Copy out each record below, exactly as given.

[Source data]
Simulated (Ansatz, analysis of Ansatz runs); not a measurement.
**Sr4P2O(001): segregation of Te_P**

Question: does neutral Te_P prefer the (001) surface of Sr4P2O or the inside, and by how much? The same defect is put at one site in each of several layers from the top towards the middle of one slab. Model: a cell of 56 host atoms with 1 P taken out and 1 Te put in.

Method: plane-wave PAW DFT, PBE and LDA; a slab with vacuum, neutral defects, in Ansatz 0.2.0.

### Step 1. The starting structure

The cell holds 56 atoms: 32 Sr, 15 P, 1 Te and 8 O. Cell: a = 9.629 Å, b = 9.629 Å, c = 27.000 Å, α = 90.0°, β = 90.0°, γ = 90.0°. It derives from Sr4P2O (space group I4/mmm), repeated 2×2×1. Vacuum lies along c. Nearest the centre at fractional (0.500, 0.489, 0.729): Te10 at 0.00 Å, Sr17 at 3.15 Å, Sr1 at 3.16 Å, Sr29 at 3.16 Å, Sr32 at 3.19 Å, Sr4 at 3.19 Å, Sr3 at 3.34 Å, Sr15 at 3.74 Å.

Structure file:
[/Source data]

## Exercise output
Simulated (Ansatz, analysis of Ansatz runs); not a measurement.
**Sr4P2O(001): segregation of Te_P**

Question: does neutral Te_P prefer the (001) surface of Sr4P2O or the inside, and by how much? The same defect is put at one site in each of several layers from the top towards the middle of one slab. Model: a cell of 56 host atoms with 1 P taken out and 1 Te put in.

Method: plane-wave PAW DFT, PBE and LDA; a slab with vacuum, neutral defects, in Ansatz 0.2.0.

### Step 1. The starting structure

The cell holds 56 atoms: 32 Sr, 15 P, 1 Te and 8 O. Cell: a = 9.629 Å, b = 9.629 Å, c = 27.000 Å, α = 90.0°, β = 90.0°, γ = 90.0°. It derives from Sr4P2O (space group I4/mmm), repeated 2×2×1. Vacuum lies along c. Nearest the centre at fractional (0.500, 0.489, 0.729): Te10 at 0.00 Å, Sr17 at 3.15 Å, Sr1 at 3.16 Å, Sr29 at 3.16 Å, Sr32 at 3.19 Å, Sr4 at 3.19 Å, Sr3 at 3.34 Å, Sr15 at 3.74 Å.

Structure file:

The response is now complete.